- - -
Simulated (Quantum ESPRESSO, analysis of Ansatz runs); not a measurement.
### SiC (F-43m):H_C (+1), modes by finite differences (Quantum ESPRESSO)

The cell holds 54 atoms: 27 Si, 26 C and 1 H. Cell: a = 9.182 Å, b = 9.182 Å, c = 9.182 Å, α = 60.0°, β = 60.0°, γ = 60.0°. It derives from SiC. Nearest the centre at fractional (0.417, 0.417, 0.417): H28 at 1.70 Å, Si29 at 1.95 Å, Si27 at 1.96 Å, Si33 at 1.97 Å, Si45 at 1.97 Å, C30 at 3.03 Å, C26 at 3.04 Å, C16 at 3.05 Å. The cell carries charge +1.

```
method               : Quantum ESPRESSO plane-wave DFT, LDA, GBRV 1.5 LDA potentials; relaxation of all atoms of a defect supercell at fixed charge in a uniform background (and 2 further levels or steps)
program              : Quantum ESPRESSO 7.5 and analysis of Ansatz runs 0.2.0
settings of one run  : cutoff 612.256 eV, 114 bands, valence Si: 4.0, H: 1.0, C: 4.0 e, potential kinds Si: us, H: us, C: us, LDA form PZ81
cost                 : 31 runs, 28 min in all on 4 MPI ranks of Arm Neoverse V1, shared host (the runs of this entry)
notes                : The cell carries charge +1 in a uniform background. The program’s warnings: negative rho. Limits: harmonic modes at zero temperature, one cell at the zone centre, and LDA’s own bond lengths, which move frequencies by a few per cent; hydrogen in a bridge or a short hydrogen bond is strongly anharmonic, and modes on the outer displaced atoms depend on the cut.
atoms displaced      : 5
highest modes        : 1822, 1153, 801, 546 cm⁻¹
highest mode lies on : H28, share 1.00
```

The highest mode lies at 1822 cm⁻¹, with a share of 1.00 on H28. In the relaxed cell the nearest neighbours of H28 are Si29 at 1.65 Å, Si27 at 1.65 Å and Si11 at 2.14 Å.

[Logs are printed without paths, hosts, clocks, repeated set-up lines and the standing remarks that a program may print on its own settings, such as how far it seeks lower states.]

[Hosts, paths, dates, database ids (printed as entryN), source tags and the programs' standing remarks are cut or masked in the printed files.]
- - -

## Work instruction
Return exactly what appears above, from the first line of the entries to the line with "### SiC (F-43m):H_C", inclusive.

## Response box
Simulated (Quantum ESPRESSO, analysis of Ansatz runs); not a measurement.
### SiC (F-43m):H_C (+1), modes by finite differences (Quantum ESPRESSO)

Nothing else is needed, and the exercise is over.